Data excerpts
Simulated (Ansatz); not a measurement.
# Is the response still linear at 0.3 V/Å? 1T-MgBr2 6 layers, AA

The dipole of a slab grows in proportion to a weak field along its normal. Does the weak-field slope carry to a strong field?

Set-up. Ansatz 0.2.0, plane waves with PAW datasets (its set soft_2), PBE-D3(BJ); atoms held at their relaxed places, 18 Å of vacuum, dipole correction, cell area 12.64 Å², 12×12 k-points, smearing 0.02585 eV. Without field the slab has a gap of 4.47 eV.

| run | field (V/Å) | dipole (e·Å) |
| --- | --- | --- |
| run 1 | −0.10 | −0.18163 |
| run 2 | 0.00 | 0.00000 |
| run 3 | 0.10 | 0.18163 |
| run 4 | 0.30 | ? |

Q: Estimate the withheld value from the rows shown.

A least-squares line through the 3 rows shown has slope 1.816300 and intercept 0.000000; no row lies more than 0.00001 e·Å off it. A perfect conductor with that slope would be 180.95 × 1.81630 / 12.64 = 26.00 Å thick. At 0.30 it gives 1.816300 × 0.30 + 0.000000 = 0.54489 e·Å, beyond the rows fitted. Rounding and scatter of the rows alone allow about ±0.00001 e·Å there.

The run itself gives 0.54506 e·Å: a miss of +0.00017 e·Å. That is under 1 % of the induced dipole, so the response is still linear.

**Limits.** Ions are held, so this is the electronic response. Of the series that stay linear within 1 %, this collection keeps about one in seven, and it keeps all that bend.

Work item
Look above for the line with "0.10 | 0.18163 |" and the line with "The run itself". Write out those two lines and all the lines between them, exactly, and no others.

Problem solution
| run 3 | 0.10 | 0.18163 |
| run 4 | 0.30 | ? |

Q: Estimate the withheld value from the rows shown.

A least-squares line through the 3 rows shown has slope 1.816300 and intercept 0.000000; no row lies more than 0.00001 e·Å off it. A perfect conductor with that slope would be 180.95 × 1.81630 / 12.64 = 26.00 Å thick. At 0.30 it gives 1.816300 × 0.30 + 0.000000 = 0.54489 e·Å, beyond the rows fitted. Rounding and scatter of the rows alone allow about ±0.00001 e·Å there.

The run itself gives 0.54506 e·Å: a miss of +0.00017 e·Å. That is under 1 % of the induced dipole, so the response is still linear.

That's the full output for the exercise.